Supplied information:
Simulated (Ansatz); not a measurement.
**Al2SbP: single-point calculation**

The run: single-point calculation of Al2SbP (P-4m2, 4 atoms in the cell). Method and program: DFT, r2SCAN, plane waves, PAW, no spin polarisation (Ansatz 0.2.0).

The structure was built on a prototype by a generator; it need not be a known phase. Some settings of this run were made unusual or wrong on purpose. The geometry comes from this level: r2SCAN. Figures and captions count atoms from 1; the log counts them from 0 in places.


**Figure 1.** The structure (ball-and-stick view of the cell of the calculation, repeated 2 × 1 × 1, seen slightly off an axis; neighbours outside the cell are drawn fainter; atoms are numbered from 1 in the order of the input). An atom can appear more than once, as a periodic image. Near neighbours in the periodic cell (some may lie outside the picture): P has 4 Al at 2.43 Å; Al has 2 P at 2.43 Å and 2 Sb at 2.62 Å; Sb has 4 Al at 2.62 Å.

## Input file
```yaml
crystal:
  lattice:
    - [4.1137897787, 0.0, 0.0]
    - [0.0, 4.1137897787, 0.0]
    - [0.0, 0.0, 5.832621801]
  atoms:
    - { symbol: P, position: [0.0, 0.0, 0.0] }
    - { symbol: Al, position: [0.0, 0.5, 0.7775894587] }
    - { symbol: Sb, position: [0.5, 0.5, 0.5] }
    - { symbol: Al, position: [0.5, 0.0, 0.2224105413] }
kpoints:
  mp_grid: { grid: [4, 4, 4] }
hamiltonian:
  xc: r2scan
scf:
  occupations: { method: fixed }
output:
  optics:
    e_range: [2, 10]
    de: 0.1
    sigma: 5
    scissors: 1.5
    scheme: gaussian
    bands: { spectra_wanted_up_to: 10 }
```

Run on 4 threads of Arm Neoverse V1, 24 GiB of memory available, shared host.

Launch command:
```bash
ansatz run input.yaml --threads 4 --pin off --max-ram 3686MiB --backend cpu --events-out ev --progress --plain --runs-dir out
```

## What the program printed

Assigned task: Set down the lines of the listing above verbatim, first line through the line containing "The structure was", inclusive; add no other lines.

Answer section:
Simulated (Ansatz); not a measurement.
**Al2SbP: single-point calculation**

The run: single-point calculation of Al2SbP (P-4m2, 4 atoms in the cell). Method and program: DFT, r2SCAN, plane waves, PAW, no spin polarisation (Ansatz 0.2.0).

The structure was built on a prototype by a generator; it need not be a known phase. Some settings of this run were made unusual or wrong on purpose. The geometry comes from this level: r2SCAN. Figures and captions count atoms from 1; the log counts them from 0 in places.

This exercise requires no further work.